▸ **Work task**:
Word for word, restate every record.

▸ **Exercise data**:
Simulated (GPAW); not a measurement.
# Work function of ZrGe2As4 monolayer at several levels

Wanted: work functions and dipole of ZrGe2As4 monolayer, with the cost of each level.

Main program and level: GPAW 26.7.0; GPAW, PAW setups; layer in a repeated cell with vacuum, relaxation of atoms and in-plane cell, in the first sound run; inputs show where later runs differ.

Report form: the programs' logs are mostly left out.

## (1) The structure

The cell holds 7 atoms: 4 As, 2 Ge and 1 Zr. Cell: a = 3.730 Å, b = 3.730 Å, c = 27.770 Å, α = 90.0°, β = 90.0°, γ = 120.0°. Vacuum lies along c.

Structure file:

▸ **Exercise solution**:
Simulated (GPAW); not a measurement.
# Work function of ZrGe2As4 monolayer at several levels

Wanted: work functions and dipole of ZrGe2As4 monolayer, with the cost of each level.

Main program and level: GPAW 26.7.0; GPAW, PAW setups; layer in a repeated cell with vacuum, relaxation of atoms and in-plane cell, in the first sound run; inputs show where later runs differ.

Report form: the programs' logs are mostly left out.

## (1) The structure

The cell holds 7 atoms: 4 As, 2 Ge and 1 Zr. Cell: a = 3.730 Å, b = 3.730 Å, c = 27.770 Å, α = 90.0°, β = 90.0°, γ = 120.0°. Vacuum lies along c.

Structure file:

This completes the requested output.